- [DATA FOR ANALYSIS]
=== Begin Enclosure ===

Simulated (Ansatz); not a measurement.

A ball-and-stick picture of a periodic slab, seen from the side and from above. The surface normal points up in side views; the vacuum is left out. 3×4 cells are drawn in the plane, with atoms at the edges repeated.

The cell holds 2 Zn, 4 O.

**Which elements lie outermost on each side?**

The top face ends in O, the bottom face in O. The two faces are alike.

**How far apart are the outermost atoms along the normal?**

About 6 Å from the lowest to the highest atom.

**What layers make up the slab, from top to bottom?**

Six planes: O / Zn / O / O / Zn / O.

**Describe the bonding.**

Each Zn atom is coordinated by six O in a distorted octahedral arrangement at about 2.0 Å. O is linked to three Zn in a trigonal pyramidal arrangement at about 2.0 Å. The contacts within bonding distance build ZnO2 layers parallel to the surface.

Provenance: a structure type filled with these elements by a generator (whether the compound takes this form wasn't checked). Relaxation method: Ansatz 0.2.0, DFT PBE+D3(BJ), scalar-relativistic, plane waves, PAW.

=== End Enclosure ===

Return the material in full, restating each entry word for word.

Simulated (Ansatz); not a measurement.

A ball-and-stick picture of a periodic slab, seen from the side and from above. The surface normal points up in side views; the vacuum is left out. 3×4 cells are drawn in the plane, with atoms at the edges repeated.

The cell holds 2 Zn, 4 O.

**Which elements lie outermost on each side?**

The top face ends in O, the bottom face in O. The two faces are alike.

**How far apart are the outermost atoms along the normal?**

About 6 Å from the lowest to the highest atom.

**What layers make up the slab, from top to bottom?**

Six planes: O / Zn / O / O / Zn / O.

**Describe the bonding.**

Each Zn atom is coordinated by six O in a distorted octahedral arrangement at about 2.0 Å. O is linked to three Zn in a trigonal pyramidal arrangement at about 2.0 Å. The contacts within bonding distance build ZnO2 layers parallel to the surface.

Provenance: a structure type filled with these elements by a generator (whether the compound takes this form wasn't checked). Relaxation method: Ansatz 0.2.0, DFT PBE+D3(BJ), scalar-relativistic, plane waves, PAW.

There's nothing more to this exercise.